===

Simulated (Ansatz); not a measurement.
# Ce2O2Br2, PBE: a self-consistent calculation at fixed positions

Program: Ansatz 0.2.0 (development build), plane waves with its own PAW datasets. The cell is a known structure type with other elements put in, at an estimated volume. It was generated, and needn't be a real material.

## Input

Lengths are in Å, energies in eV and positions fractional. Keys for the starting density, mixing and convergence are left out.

===

*Task item*: The complete listing is to be repeated exactly.

*Task response*:
Simulated (Ansatz); not a measurement.
# Ce2O2Br2, PBE: a self-consistent calculation at fixed positions

Program: Ansatz 0.2.0 (development build), plane waves with its own PAW datasets. The cell is a known structure type with other elements put in, at an estimated volume. It was generated, and needn't be a real material.

## Input

Lengths are in Å, energies in eV and positions fractional. Keys for the starting density, mixing and convergence are left out.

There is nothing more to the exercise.